### Activity
Go through the following data and transcribe exactly the stretch of lines from the one holding "So far, ionisation" to the one holding "surface zone (continued)**", both included.

━━━ Data excerpts
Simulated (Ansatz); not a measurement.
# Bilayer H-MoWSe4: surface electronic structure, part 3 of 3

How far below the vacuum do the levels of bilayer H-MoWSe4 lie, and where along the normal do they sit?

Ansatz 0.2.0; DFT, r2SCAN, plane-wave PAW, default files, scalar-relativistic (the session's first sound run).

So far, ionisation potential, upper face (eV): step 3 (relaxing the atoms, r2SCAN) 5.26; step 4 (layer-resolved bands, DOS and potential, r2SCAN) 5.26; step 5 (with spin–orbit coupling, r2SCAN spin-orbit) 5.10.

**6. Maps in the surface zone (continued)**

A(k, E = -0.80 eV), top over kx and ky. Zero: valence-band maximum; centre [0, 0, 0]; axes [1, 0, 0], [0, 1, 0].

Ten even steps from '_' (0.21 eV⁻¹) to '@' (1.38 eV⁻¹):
━━━━━━

### Task output
So far, ionisation potential, upper face (eV): step 3 (relaxing the atoms, r2SCAN) 5.26; step 4 (layer-resolved bands, DOS and potential, r2SCAN) 5.26; step 5 (with spin–orbit coupling, r2SCAN spin-orbit) 5.10.

**6. Maps in the surface zone (continued)**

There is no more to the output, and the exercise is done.